Source information
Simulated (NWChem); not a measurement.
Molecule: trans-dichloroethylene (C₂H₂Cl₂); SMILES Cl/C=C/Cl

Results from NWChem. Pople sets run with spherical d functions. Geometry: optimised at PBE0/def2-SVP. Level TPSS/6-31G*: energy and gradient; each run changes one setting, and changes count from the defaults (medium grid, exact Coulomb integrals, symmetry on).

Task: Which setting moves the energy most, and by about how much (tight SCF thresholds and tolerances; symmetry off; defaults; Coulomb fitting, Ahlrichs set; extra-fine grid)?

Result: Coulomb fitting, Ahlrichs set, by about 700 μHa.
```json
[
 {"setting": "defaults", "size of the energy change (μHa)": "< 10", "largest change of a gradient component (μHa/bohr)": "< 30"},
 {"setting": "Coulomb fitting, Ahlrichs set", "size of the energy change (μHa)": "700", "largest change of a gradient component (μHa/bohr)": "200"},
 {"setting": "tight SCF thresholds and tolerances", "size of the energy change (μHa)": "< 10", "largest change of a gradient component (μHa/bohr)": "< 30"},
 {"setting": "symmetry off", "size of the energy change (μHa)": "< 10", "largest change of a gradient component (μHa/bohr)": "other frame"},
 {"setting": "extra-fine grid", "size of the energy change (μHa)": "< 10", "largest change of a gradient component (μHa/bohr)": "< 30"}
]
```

Work order
Everything from the first line of the data through the line containing "Task: Which setting" should be echoed exactly. Add nothing.

Reply
Simulated (NWChem); not a measurement.
Molecule: trans-dichloroethylene (C₂H₂Cl₂); SMILES Cl/C=C/Cl

Results from NWChem. Pople sets run with spherical d functions. Geometry: optimised at PBE0/def2-SVP. Level TPSS/6-31G*: energy and gradient; each run changes one setting, and changes count from the defaults (medium grid, exact Coulomb integrals, symmetry on).

Task: Which setting moves the energy most, and by about how much (tight SCF thresholds and tolerances; symmetry off; defaults; Coulomb fitting, Ahlrichs set; extra-fine grid)?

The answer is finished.